- _Action item_
Your task is to copy every record exactly.

======
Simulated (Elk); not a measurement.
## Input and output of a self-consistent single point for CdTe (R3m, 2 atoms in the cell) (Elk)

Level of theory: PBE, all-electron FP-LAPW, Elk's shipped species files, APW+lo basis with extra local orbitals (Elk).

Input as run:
======

- _Written solution_
Simulated (Elk); not a measurement.
## Input and output of a self-consistent single point for CdTe (R3m, 2 atoms in the cell) (Elk)

Level of theory: PBE, all-electron FP-LAPW, Elk's shipped species files, APW+lo basis with extra local orbitals (Elk).

Input as run:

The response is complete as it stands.